Work request => Somewhere below is a line with "28.6 | 0.6 |" and, later, a line with "substrate | 0.7 |"; repeat those two lines and all the lines between them, exactly as they are.

═══ Entries supplied ═══
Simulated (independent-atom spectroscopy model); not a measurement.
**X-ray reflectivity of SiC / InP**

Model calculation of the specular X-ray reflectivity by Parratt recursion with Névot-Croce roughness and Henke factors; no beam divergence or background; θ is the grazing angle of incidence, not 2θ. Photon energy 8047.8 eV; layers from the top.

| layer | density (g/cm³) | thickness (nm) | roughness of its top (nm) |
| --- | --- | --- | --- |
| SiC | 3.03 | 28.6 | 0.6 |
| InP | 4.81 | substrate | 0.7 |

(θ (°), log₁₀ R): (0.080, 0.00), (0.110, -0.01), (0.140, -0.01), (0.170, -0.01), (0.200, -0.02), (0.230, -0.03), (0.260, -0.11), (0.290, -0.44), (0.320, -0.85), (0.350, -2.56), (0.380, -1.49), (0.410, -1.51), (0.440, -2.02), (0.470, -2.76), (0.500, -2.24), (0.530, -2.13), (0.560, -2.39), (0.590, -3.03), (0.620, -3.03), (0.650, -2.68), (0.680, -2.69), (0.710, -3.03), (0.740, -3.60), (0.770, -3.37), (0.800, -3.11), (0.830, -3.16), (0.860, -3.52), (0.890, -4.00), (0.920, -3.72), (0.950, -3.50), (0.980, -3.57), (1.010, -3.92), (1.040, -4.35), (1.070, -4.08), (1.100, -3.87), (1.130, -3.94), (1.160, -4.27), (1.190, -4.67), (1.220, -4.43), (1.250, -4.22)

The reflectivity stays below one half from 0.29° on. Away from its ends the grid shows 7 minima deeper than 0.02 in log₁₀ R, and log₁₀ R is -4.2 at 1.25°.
═══

Exercise response =>
| SiC | 3.03 | 28.6 | 0.6 |
| InP | 4.81 | substrate | 0.7 |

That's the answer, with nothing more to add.